▶ **Work instruction**
Once you have reviewed the listing below, restate it word for word.

▶ **Material supplied**
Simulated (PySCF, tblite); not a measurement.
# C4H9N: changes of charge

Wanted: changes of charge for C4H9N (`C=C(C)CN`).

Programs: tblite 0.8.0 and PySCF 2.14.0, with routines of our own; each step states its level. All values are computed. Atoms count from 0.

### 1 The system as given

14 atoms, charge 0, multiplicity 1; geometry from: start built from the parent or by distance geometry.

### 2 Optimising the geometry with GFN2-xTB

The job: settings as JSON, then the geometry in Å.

▶ **Reply**
Simulated (PySCF, tblite); not a measurement.
# C4H9N: changes of charge

Wanted: changes of charge for C4H9N (`C=C(C)CN`).

Programs: tblite 0.8.0 and PySCF 2.14.0, with routines of our own; each step states its level. All values are computed. Atoms count from 0.

### 1 The system as given

14 atoms, charge 0, multiplicity 1; geometry from: start built from the parent or by distance geometry.

### 2 Optimising the geometry with GFN2-xTB

The job: settings as JSON, then the geometry in Å.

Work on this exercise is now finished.